Start of Dataset excerpts

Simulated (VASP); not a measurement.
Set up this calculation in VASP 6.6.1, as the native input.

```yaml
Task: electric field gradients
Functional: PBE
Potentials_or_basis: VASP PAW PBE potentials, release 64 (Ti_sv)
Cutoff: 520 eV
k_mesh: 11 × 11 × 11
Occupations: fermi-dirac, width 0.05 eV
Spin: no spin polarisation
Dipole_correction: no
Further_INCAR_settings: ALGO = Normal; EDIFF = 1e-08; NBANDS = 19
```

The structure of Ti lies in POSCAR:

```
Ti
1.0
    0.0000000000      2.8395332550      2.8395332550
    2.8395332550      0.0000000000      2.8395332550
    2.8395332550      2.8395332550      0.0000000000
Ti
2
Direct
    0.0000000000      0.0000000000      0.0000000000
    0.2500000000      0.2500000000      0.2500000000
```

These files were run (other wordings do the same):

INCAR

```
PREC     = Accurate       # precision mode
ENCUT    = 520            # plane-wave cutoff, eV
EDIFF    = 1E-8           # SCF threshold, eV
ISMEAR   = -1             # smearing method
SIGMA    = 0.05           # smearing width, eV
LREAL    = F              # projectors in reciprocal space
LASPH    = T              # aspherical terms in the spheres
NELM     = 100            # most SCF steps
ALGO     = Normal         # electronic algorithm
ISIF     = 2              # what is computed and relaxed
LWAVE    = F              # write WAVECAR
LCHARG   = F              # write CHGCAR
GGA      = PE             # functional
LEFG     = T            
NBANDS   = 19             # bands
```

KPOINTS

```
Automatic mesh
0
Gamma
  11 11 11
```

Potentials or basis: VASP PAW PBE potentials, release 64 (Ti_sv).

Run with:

End of Dataset excerpts

> [Assignment] Would you print all of the entries exactly as they stand?

> [Response area]
Simulated (VASP); not a measurement.
Set up this calculation in VASP 6.6.1, as the native input.

```yaml
Task: electric field gradients
Functional: PBE
Potentials_or_basis: VASP PAW PBE potentials, release 64 (Ti_sv)
Cutoff: 520 eV
k_mesh: 11 × 11 × 11
Occupations: fermi-dirac, width 0.05 eV
Spin: no spin polarisation
Dipole_correction: no
Further_INCAR_settings: ALGO = Normal; EDIFF = 1e-08; NBANDS = 19
```

The structure of Ti lies in POSCAR:

```
Ti
1.0
    0.0000000000      2.8395332550      2.8395332550
    2.8395332550      0.0000000000      2.8395332550
    2.8395332550      2.8395332550      0.0000000000
Ti
2
Direct
    0.0000000000      0.0000000000      0.0000000000
    0.2500000000      0.2500000000      0.2500000000
```

These files were run (other wordings do the same):

INCAR

```
PREC     = Accurate       # precision mode
ENCUT    = 520            # plane-wave cutoff, eV
EDIFF    = 1E-8           # SCF threshold, eV
ISMEAR   = -1             # smearing method
SIGMA    = 0.05           # smearing width, eV
LREAL    = F              # projectors in reciprocal space
LASPH    = T              # aspherical terms in the spheres
NELM     = 100            # most SCF steps
ALGO     = Normal         # electronic algorithm
ISIF     = 2              # what is computed and relaxed
LWAVE    = F              # write WAVECAR
LCHARG   = F              # write CHGCAR
GGA      = PE             # functional
LEFG     = T            
NBANDS   = 19             # bands
```

KPOINTS

```
Automatic mesh
0
Gamma
  11 11 11
```

Potentials or basis: VASP PAW PBE potentials, release 64 (Ti_sv).

Run with:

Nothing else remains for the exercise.